▶ **WORK INSTRUCTION**
Please output every record exactly, keeping each line as it is.

═══ DATASET

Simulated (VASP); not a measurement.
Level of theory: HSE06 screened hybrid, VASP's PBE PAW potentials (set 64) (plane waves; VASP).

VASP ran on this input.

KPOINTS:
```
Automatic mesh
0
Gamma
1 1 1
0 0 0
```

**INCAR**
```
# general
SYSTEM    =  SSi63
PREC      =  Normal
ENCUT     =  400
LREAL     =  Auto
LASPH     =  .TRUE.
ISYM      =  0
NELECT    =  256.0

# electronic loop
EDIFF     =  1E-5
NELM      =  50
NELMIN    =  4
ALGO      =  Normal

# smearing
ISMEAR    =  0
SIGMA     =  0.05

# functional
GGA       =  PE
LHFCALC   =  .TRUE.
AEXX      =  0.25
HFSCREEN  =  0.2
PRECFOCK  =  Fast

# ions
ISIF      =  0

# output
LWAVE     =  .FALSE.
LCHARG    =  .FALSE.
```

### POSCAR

══════

▶ **TASK ANSWER**
Simulated (VASP); not a measurement.
Level of theory: HSE06 screened hybrid, VASP's PBE PAW potentials (set 64) (plane waves; VASP).

VASP ran on this input.

KPOINTS:
```
Automatic mesh
0
Gamma
1 1 1
0 0 0
```

**INCAR**
```
# general
SYSTEM    =  SSi63
PREC      =  Normal
ENCUT     =  400
LREAL     =  Auto
LASPH     =  .TRUE.
ISYM      =  0
NELECT    =  256.0

# electronic loop
EDIFF     =  1E-5
NELM      =  50
NELMIN    =  4
ALGO      =  Normal

# smearing
ISMEAR    =  0
SIGMA     =  0.05

# functional
GGA       =  PE
LHFCALC   =  .TRUE.
AEXX      =  0.25
HFSCREEN  =  0.2
PRECFOCK  =  Fast

# ions
ISIF      =  0

# output
LWAVE     =  .FALSE.
LCHARG    =  .FALSE.
```

### POSCAR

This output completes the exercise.